■ Data:
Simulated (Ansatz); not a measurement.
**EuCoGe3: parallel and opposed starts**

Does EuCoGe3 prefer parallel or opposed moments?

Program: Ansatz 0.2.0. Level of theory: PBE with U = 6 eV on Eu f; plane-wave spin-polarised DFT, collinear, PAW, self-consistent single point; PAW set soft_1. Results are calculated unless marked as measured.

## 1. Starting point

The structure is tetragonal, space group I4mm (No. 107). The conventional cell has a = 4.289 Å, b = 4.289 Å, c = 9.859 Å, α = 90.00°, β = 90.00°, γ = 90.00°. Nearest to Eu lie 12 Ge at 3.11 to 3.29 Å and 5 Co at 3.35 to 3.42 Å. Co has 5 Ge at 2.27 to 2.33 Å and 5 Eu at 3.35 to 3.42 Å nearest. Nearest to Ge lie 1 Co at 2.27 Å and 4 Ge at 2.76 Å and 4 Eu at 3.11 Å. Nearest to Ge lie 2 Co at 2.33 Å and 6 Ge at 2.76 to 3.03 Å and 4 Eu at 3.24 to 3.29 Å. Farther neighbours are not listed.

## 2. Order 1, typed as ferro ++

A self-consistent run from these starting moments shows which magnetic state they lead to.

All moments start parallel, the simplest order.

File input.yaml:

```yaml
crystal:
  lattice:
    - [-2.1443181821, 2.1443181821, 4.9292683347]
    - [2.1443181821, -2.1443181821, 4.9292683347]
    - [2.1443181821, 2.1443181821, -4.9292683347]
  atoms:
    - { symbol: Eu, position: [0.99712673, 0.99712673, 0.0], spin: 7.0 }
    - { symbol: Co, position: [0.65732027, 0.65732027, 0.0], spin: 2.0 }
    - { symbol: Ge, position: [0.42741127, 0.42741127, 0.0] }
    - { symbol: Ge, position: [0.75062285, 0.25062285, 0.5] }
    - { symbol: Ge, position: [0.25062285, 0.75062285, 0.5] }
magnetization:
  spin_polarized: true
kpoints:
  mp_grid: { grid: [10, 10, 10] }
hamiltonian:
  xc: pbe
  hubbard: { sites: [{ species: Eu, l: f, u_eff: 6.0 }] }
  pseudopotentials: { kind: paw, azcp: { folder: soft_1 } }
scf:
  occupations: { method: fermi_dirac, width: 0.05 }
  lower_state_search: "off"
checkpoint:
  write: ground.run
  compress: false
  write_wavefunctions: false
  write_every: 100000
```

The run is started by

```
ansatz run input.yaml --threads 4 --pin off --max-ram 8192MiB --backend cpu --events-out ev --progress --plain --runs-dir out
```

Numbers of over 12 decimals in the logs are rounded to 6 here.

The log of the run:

■ Required action:
Above are the entries. Copy exactly the part that opens with the line containing "The run is started by" and closes with the line containing "Numbers of over", and no more.

■ Written answer:
The run is started by

```
ansatz run input.yaml --threads 4 --pin off --max-ram 8192MiB --backend cpu --events-out ev --progress --plain --runs-dir out
```

Numbers of over 12 decimals in the logs are rounded to 6 here.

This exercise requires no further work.